§ Listed records:
━━━━━━━━

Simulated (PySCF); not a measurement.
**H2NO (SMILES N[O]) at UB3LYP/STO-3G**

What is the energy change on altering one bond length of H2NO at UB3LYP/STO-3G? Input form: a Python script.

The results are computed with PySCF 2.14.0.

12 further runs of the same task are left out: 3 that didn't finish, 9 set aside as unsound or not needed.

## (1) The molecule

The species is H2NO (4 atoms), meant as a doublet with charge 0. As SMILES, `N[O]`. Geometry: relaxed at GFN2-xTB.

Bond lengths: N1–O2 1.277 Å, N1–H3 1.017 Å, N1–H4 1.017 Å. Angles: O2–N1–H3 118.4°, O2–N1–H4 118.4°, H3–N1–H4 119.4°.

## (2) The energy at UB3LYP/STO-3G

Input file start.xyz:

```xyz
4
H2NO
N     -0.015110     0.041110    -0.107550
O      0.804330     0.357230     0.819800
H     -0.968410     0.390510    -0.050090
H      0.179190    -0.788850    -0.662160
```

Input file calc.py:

━━━━━━━━

§ Work instruction: From the records above, please extract every line and repeat it exactly.

§ Result:
Simulated (PySCF); not a measurement.
**H2NO (SMILES N[O]) at UB3LYP/STO-3G**

What is the energy change on altering one bond length of H2NO at UB3LYP/STO-3G? Input form: a Python script.

The results are computed with PySCF 2.14.0.

12 further runs of the same task are left out: 3 that didn't finish, 9 set aside as unsound or not needed.

## (1) The molecule

The species is H2NO (4 atoms), meant as a doublet with charge 0. As SMILES, `N[O]`. Geometry: relaxed at GFN2-xTB.

Bond lengths: N1–O2 1.277 Å, N1–H3 1.017 Å, N1–H4 1.017 Å. Angles: O2–N1–H3 118.4°, O2–N1–H4 118.4°, H3–N1–H4 119.4°.

## (2) The energy at UB3LYP/STO-3G

Input file start.xyz:

```xyz
4
H2NO
N     -0.015110     0.041110    -0.107550
O      0.804330     0.357230     0.819800
H     -0.968410     0.390510    -0.050090
H      0.179190    -0.788850    -0.662160
```

Input file calc.py:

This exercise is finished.